» Supplied material:
※

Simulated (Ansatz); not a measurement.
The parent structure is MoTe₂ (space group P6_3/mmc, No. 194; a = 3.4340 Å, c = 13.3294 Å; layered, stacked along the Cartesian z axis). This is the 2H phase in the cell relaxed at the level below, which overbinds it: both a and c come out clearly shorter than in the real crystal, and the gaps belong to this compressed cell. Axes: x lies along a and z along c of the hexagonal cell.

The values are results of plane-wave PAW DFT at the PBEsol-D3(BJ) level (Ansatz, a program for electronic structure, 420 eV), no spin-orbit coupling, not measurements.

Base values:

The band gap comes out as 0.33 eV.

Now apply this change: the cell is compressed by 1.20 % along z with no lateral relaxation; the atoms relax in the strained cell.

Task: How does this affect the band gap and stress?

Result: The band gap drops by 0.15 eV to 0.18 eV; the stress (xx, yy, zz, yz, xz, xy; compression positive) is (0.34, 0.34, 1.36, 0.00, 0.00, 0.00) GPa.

※

» Exercise: Set down exactly the lines that begin the records and continue through the line bearing "The band gap comes out as 0.33 eV."; include both ends.

» Written response:
Simulated (Ansatz); not a measurement.
The parent structure is MoTe₂ (space group P6_3/mmc, No. 194; a = 3.4340 Å, c = 13.3294 Å; layered, stacked along the Cartesian z axis). This is the 2H phase in the cell relaxed at the level below, which overbinds it: both a and c come out clearly shorter than in the real crystal, and the gaps belong to this compressed cell. Axes: x lies along a and z along c of the hexagonal cell.

The values are results of plane-wave PAW DFT at the PBEsol-D3(BJ) level (Ansatz, a program for electronic structure, 420 eV), no spin-orbit coupling, not measurements.

Base values:

The band gap comes out as 0.33 eV.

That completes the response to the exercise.